# # # # # # #

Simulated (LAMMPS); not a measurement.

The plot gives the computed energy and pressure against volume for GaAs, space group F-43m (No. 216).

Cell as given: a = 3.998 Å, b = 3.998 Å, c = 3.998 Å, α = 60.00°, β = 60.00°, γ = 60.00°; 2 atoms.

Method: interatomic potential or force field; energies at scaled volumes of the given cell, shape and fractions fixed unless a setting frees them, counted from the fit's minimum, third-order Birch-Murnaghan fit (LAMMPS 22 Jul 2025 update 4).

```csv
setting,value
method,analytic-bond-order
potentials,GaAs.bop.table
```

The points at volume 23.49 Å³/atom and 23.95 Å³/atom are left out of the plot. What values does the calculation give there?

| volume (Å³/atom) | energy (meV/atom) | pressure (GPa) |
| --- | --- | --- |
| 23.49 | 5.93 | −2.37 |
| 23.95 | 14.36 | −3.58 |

# # # # # # #

Type out the material again, matching every line.

Simulated (LAMMPS); not a measurement.

The plot gives the computed energy and pressure against volume for GaAs, space group F-43m (No. 216).

Cell as given: a = 3.998 Å, b = 3.998 Å, c = 3.998 Å, α = 60.00°, β = 60.00°, γ = 60.00°; 2 atoms.

Method: interatomic potential or force field; energies at scaled volumes of the given cell, shape and fractions fixed unless a setting frees them, counted from the fit's minimum, third-order Birch-Murnaghan fit (LAMMPS 22 Jul 2025 update 4).

```csv
setting,value
method,analytic-bond-order
potentials,GaAs.bop.table
```

The points at volume 23.49 Å³/atom and 23.95 Å³/atom are left out of the plot. What values does the calculation give there?

| volume (Å³/atom) | energy (meV/atom) | pressure (GPa) |
| --- | --- | --- |
| 23.49 | 5.93 | −2.37 |
| 23.95 | 14.36 | −3.58 |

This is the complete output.